Work instruction: Print the data once more, exactly as supplied.

Given data:
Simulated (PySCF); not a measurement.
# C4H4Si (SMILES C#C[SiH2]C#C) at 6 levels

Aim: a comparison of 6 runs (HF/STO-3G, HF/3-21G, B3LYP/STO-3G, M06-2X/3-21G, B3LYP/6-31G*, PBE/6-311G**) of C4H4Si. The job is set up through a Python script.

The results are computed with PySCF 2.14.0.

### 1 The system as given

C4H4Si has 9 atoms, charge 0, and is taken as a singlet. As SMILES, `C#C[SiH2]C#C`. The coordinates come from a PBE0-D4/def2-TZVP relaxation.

Your response:
Simulated (PySCF); not a measurement.
# C4H4Si (SMILES C#C[SiH2]C#C) at 6 levels

Aim: a comparison of 6 runs (HF/STO-3G, HF/3-21G, B3LYP/STO-3G, M06-2X/3-21G, B3LYP/6-31G*, PBE/6-311G**) of C4H4Si. The job is set up through a Python script.

The results are computed with PySCF 2.14.0.

### 1 The system as given

C4H4Si has 9 atoms, charge 0, and is taken as a singlet. As SMILES, `C#C[SiH2]C#C`. The coordinates come from a PBE0-D4/def2-TZVP relaxation.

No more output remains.